### Activity
Repeat, without any change, the entries presented below.

### Supplied records
=======

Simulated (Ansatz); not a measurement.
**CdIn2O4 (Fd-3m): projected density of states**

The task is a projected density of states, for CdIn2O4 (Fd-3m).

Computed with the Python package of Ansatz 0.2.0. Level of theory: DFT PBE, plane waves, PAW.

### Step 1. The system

=======

### Response box
Simulated (Ansatz); not a measurement.
**CdIn2O4 (Fd-3m): projected density of states**

The task is a projected density of states, for CdIn2O4 (Fd-3m).

Computed with the Python package of Ansatz 0.2.0. Level of theory: DFT PBE, plane waves, PAW.

### Step 1. The system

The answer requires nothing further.